→ **Work order**: With the line that contains "Method: Ansatz 0.2.0, DFT" as the final line, return every line from the start of the data below exactly.

→ **Supplied information**:
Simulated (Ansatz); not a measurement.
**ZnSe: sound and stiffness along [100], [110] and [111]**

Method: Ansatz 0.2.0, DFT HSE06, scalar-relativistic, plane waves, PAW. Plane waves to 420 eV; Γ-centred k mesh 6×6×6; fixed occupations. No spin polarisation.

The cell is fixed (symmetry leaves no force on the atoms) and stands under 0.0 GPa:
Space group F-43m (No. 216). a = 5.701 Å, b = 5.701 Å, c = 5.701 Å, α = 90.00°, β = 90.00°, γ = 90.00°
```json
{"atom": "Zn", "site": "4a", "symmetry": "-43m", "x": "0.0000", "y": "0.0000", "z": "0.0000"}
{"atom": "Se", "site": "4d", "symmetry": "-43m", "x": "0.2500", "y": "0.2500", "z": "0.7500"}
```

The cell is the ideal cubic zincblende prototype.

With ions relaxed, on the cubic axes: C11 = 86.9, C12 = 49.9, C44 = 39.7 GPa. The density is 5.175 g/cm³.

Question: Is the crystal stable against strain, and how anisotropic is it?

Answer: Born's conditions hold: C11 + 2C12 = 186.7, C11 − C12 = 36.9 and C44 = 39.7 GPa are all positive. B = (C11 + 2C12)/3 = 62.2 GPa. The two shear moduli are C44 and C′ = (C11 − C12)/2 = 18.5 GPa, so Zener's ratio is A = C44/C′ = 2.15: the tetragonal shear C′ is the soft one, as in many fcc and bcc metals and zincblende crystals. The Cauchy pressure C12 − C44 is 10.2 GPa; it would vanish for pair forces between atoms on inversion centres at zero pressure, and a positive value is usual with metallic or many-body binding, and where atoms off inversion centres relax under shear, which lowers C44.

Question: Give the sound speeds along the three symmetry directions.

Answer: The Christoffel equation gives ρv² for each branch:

→ **Reply**:
Simulated (Ansatz); not a measurement.
**ZnSe: sound and stiffness along [100], [110] and [111]**

Method: Ansatz 0.2.0, DFT HSE06, scalar-relativistic, plane waves, PAW. Plane waves to 420 eV; Γ-centred k mesh 6×6×6; fixed occupations. No spin polarisation.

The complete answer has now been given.